##### SOURCE DATA #####

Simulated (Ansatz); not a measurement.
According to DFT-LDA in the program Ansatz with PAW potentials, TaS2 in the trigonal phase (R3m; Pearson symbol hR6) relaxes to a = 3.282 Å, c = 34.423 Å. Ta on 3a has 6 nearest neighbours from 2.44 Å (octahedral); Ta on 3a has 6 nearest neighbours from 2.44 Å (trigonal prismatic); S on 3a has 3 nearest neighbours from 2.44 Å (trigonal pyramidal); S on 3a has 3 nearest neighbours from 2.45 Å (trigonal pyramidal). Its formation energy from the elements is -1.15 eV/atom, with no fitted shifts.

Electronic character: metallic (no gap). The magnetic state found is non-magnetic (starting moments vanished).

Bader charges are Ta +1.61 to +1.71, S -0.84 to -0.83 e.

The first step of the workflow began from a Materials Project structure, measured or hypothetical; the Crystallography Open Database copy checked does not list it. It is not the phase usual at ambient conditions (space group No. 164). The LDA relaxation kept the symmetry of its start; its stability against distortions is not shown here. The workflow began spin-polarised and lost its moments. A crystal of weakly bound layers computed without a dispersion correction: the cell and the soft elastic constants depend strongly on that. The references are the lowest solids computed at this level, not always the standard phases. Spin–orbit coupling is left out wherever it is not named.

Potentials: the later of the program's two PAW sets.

#####

### WORK REQUEST
Give the exact lines, and only those, from the line containing "According to DFT-LDA" through the line containing "Bader charges are" in the entries above.

### PROBLEM SOLUTION
According to DFT-LDA in the program Ansatz with PAW potentials, TaS2 in the trigonal phase (R3m; Pearson symbol hR6) relaxes to a = 3.282 Å, c = 34.423 Å. Ta on 3a has 6 nearest neighbours from 2.44 Å (octahedral); Ta on 3a has 6 nearest neighbours from 2.44 Å (trigonal prismatic); S on 3a has 3 nearest neighbours from 2.44 Å (trigonal pyramidal); S on 3a has 3 nearest neighbours from 2.45 Å (trigonal pyramidal). Its formation energy from the elements is -1.15 eV/atom, with no fitted shifts.

Electronic character: metallic (no gap). The magnetic state found is non-magnetic (starting moments vanished).

Bader charges are Ta +1.61 to +1.71, S -0.84 to -0.83 e.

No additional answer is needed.